[[ Extracted records open ]]
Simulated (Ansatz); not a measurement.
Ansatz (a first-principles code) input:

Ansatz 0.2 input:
[[ Extracted records closed ]]

• **Assignment**: Your task is to output all of the data above word for word.

• **Answer section**:
Simulated (Ansatz); not a measurement.
Ansatz (a first-principles code) input:

Ansatz 0.2 input:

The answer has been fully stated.